□ □ □ □ □
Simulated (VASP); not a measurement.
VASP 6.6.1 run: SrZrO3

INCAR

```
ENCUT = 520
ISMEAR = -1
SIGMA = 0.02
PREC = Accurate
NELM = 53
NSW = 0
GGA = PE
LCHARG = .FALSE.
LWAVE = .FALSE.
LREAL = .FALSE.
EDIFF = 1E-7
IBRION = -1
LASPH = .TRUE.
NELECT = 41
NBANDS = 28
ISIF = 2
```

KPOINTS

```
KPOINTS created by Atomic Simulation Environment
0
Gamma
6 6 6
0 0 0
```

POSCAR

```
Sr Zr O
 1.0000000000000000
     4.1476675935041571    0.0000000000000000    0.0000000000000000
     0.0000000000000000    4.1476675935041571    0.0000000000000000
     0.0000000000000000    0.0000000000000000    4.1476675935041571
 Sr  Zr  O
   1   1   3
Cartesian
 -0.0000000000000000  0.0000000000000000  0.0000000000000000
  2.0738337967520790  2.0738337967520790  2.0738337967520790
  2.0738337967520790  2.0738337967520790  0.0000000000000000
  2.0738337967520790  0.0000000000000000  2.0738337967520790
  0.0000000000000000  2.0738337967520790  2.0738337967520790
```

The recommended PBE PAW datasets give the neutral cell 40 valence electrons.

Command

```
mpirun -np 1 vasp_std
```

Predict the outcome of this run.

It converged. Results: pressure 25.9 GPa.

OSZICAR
□ □ □ □ □

Exercise -
The data must be retyped in full, exactly as it reads.

Written answer -
Simulated (VASP); not a measurement.
VASP 6.6.1 run: SrZrO3

INCAR

```
ENCUT = 520
ISMEAR = -1
SIGMA = 0.02
PREC = Accurate
NELM = 53
NSW = 0
GGA = PE
LCHARG = .FALSE.
LWAVE = .FALSE.
LREAL = .FALSE.
EDIFF = 1E-7
IBRION = -1
LASPH = .TRUE.
NELECT = 41
NBANDS = 28
ISIF = 2
```

KPOINTS

```
KPOINTS created by Atomic Simulation Environment
0
Gamma
6 6 6
0 0 0
```

POSCAR

```
Sr Zr O
 1.0000000000000000
     4.1476675935041571    0.0000000000000000    0.0000000000000000
     0.0000000000000000    4.1476675935041571    0.0000000000000000
     0.0000000000000000    0.0000000000000000    4.1476675935041571
 Sr  Zr  O
   1   1   3
Cartesian
 -0.0000000000000000  0.0000000000000000  0.0000000000000000
  2.0738337967520790  2.0738337967520790  2.0738337967520790
  2.0738337967520790  2.0738337967520790  0.0000000000000000
  2.0738337967520790  0.0000000000000000  2.0738337967520790
  0.0000000000000000  2.0738337967520790  2.0738337967520790
```

The recommended PBE PAW datasets give the neutral cell 40 valence electrons.

Command

```
mpirun -np 1 vasp_std
```

Predict the outcome of this run.

It converged. Results: pressure 25.9 GPa.

OSZICAR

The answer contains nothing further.